===== RECORD EXTRACTS

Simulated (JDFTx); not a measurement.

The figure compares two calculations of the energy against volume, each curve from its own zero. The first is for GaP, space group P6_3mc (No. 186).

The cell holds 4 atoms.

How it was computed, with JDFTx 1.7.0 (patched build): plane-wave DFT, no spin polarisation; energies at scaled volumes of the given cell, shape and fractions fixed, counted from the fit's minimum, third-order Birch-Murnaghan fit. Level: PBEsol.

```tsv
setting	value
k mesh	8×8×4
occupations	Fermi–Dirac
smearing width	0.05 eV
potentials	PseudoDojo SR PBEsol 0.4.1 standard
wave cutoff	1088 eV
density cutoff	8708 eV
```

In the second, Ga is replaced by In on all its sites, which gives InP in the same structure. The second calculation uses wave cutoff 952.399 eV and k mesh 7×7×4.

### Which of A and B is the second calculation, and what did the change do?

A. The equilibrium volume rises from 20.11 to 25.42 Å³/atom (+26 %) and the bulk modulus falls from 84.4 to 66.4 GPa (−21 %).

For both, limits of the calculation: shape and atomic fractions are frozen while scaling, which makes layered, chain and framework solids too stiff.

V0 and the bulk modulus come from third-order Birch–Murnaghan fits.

==========

In the material above, transcribe exactly the lines beginning at the one with "The figure compares" and ending at the one with "For both, limits", both included.

:: ANSWER SPACE ::
The figure compares two calculations of the energy against volume, each curve from its own zero. The first is for GaP, space group P6_3mc (No. 186).

The cell holds 4 atoms.

How it was computed, with JDFTx 1.7.0 (patched build): plane-wave DFT, no spin polarisation; energies at scaled volumes of the given cell, shape and fractions fixed, counted from the fit's minimum, third-order Birch-Murnaghan fit. Level: PBEsol.

```tsv
setting	value
k mesh	8×8×4
occupations	Fermi–Dirac
smearing width	0.05 eV
potentials	PseudoDojo SR PBEsol 0.4.1 standard
wave cutoff	1088 eV
density cutoff	8708 eV
```

In the second, Ga is replaced by In on all its sites, which gives InP in the same structure. The second calculation uses wave cutoff 952.399 eV and k mesh 7×7×4.

### Which of A and B is the second calculation, and what did the change do?

A. The equilibrium volume rises from 20.11 to 25.42 Å³/atom (+26 %) and the bulk modulus falls from 84.4 to 66.4 GPa (−21 %).

For both, limits of the calculation: shape and atomic fractions are frozen while scaling, which makes layered, chain and framework solids too stiff.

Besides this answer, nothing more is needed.